Supplied material.
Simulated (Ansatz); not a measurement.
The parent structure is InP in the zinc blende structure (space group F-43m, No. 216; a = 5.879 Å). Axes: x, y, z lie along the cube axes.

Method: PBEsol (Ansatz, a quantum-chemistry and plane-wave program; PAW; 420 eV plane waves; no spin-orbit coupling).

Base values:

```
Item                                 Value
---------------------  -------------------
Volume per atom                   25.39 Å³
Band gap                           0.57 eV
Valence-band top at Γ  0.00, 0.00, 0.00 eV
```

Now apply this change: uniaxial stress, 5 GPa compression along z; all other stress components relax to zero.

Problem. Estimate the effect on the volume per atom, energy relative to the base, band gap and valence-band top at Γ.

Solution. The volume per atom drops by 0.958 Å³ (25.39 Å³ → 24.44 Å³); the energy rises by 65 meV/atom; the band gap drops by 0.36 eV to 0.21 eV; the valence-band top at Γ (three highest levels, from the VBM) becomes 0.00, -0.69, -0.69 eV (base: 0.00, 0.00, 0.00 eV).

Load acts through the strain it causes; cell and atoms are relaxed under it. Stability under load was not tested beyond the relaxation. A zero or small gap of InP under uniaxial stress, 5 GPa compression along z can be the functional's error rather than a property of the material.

Requirement. From the listing above, the lines starting with the one that has "The parent structure" and running through the one that has "Solution. The volume" should be copied exactly, ends included.

Exercise answer.
The parent structure is InP in the zinc blende structure (space group F-43m, No. 216; a = 5.879 Å). Axes: x, y, z lie along the cube axes.

Method: PBEsol (Ansatz, a quantum-chemistry and plane-wave program; PAW; 420 eV plane waves; no spin-orbit coupling).

Base values:

```
Item                                 Value
---------------------  -------------------
Volume per atom                   25.39 Å³
Band gap                           0.57 eV
Valence-band top at Γ  0.00, 0.00, 0.00 eV
```

Now apply this change: uniaxial stress, 5 GPa compression along z; all other stress components relax to zero.

Problem. Estimate the effect on the volume per atom, energy relative to the base, band gap and valence-band top at Γ.

Solution. The volume per atom drops by 0.958 Å³ (25.39 Å³ → 24.44 Å³); the energy rises by 65 meV/atom; the band gap drops by 0.36 eV to 0.21 eV; the valence-band top at Γ (three highest levels, from the VBM) becomes 0.00, -0.69, -0.69 eV (base: 0.00, 0.00, 0.00 eV).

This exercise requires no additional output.